### Work request:
Output each line of the data word for word, from the first through the line that holds "Method: DFT PBE, scalar-relativistic, plane", and leave off whatever follows.

▶
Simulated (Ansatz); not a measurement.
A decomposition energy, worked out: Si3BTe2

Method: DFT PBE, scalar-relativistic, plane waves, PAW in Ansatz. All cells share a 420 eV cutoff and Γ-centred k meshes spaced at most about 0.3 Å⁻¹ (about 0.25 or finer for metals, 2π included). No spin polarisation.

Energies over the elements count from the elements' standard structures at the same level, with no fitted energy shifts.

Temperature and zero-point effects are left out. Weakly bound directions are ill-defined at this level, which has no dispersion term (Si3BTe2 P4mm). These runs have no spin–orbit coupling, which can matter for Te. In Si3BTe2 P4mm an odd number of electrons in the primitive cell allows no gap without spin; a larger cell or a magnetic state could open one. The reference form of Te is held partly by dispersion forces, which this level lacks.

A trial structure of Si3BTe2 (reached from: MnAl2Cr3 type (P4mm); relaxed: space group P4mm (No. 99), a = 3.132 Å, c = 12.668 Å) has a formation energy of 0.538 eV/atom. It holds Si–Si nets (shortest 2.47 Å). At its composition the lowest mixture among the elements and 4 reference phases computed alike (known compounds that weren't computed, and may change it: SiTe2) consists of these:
◀

### Exercise output:
Simulated (Ansatz); not a measurement.
A decomposition energy, worked out: Si3BTe2

Method: DFT PBE, scalar-relativistic, plane waves, PAW in Ansatz. All cells share a 420 eV cutoff and Γ-centred k meshes spaced at most about 0.3 Å⁻¹ (about 0.25 or finer for metals, 2π included). No spin polarisation.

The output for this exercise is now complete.